▶ **Provided information**:
=====

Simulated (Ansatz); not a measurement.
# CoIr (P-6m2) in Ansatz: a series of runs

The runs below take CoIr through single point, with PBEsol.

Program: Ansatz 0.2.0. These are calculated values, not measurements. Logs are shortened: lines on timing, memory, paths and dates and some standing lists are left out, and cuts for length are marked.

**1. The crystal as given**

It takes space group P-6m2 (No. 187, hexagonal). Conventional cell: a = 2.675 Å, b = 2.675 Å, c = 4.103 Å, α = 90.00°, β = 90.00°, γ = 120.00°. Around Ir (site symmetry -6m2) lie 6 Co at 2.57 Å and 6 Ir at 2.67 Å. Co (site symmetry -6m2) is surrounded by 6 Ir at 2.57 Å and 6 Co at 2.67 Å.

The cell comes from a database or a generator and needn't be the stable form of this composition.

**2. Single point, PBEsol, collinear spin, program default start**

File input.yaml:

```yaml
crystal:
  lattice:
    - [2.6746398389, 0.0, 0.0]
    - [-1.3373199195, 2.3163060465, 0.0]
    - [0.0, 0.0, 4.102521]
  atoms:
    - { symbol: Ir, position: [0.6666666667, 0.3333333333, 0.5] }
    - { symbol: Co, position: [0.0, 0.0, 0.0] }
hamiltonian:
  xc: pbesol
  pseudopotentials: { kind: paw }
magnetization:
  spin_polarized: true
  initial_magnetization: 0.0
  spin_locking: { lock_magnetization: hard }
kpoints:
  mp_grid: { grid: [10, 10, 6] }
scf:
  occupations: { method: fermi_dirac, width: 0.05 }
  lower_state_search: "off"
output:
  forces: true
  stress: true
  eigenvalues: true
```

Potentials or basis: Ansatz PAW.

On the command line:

=====

▶ **Work item**:
Each entry above needs to be output exactly as written.

▶ **Task result**:
Simulated (Ansatz); not a measurement.
# CoIr (P-6m2) in Ansatz: a series of runs

The runs below take CoIr through single point, with PBEsol.

Program: Ansatz 0.2.0. These are calculated values, not measurements. Logs are shortened: lines on timing, memory, paths and dates and some standing lists are left out, and cuts for length are marked.

**1. The crystal as given**

It takes space group P-6m2 (No. 187, hexagonal). Conventional cell: a = 2.675 Å, b = 2.675 Å, c = 4.103 Å, α = 90.00°, β = 90.00°, γ = 120.00°. Around Ir (site symmetry -6m2) lie 6 Co at 2.57 Å and 6 Ir at 2.67 Å. Co (site symmetry -6m2) is surrounded by 6 Ir at 2.57 Å and 6 Co at 2.67 Å.

The cell comes from a database or a generator and needn't be the stable form of this composition.

**2. Single point, PBEsol, collinear spin, program default start**

File input.yaml:

```yaml
crystal:
  lattice:
    - [2.6746398389, 0.0, 0.0]
    - [-1.3373199195, 2.3163060465, 0.0]
    - [0.0, 0.0, 4.102521]
  atoms:
    - { symbol: Ir, position: [0.6666666667, 0.3333333333, 0.5] }
    - { symbol: Co, position: [0.0, 0.0, 0.0] }
hamiltonian:
  xc: pbesol
  pseudopotentials: { kind: paw }
magnetization:
  spin_polarized: true
  initial_magnetization: 0.0
  spin_locking: { lock_magnetization: hard }
kpoints:
  mp_grid: { grid: [10, 10, 6] }
scf:
  occupations: { method: fermi_dirac, width: 0.05 }
  lower_state_search: "off"
output:
  forces: true
  stress: true
  eigenvalues: true
```

Potentials or basis: Ansatz PAW.

On the command line:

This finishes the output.